Assigned task = Please print the data that follows, keeping every line exact.

Records provided =
+ + + + +

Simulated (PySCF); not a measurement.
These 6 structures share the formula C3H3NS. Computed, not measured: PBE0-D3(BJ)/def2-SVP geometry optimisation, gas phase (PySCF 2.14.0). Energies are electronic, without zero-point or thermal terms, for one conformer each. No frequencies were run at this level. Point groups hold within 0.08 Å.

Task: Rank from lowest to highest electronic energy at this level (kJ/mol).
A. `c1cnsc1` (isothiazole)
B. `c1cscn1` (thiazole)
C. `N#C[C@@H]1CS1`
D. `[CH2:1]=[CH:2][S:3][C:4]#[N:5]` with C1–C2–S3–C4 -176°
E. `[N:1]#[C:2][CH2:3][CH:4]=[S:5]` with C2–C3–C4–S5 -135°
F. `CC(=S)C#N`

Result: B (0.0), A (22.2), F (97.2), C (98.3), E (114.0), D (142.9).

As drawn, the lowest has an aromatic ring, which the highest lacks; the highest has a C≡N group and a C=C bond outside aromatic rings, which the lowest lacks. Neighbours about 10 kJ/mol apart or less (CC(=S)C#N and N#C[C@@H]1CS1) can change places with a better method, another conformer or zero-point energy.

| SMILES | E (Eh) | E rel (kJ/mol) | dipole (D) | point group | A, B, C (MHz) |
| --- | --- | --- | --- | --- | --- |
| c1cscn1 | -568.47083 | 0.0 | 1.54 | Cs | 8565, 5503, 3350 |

+ + + + +

Answer space =
Simulated (PySCF); not a measurement.
These 6 structures share the formula C3H3NS. Computed, not measured: PBE0-D3(BJ)/def2-SVP geometry optimisation, gas phase (PySCF 2.14.0). Energies are electronic, without zero-point or thermal terms, for one conformer each. No frequencies were run at this level. Point groups hold within 0.08 Å.

Task: Rank from lowest to highest electronic energy at this level (kJ/mol).
A. `c1cnsc1` (isothiazole)
B. `c1cscn1` (thiazole)
C. `N#C[C@@H]1CS1`
D. `[CH2:1]=[CH:2][S:3][C:4]#[N:5]` with C1–C2–S3–C4 -176°
E. `[N:1]#[C:2][CH2:3][CH:4]=[S:5]` with C2–C3–C4–S5 -135°
F. `CC(=S)C#N`

Result: B (0.0), A (22.2), F (97.2), C (98.3), E (114.0), D (142.9).

As drawn, the lowest has an aromatic ring, which the highest lacks; the highest has a C≡N group and a C=C bond outside aromatic rings, which the lowest lacks. Neighbours about 10 kJ/mol apart or less (CC(=S)C#N and N#C[C@@H]1CS1) can change places with a better method, another conformer or zero-point energy.

| SMILES | E (Eh) | E rel (kJ/mol) | dipole (D) | point group | A, B, C (MHz) |
| --- | --- | --- | --- | --- | --- |
| c1cscn1 | -568.47083 | 0.0 | 1.54 | Cs | 8565, 5503, 3350 |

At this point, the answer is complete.